### Given records
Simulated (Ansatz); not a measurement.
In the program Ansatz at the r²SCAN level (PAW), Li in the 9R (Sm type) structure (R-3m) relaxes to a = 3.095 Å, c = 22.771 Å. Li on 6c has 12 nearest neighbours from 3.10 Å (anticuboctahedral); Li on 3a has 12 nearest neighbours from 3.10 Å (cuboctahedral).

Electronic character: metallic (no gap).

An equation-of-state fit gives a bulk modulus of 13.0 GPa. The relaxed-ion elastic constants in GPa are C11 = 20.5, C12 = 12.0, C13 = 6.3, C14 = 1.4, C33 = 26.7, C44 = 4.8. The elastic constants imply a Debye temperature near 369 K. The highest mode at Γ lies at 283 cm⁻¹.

### Exercise
Each line of the data has to be written out exactly as it appears.

### Your response
Simulated (Ansatz); not a measurement.
In the program Ansatz at the r²SCAN level (PAW), Li in the 9R (Sm type) structure (R-3m) relaxes to a = 3.095 Å, c = 22.771 Å. Li on 6c has 12 nearest neighbours from 3.10 Å (anticuboctahedral); Li on 3a has 12 nearest neighbours from 3.10 Å (cuboctahedral).

Electronic character: metallic (no gap).

An equation-of-state fit gives a bulk modulus of 13.0 GPa. The relaxed-ion elastic constants in GPa are C11 = 20.5, C12 = 12.0, C13 = 6.3, C14 = 1.4, C33 = 26.7, C44 = 4.8. The elastic constants imply a Debye temperature near 369 K. The highest mode at Γ lies at 283 cm⁻¹.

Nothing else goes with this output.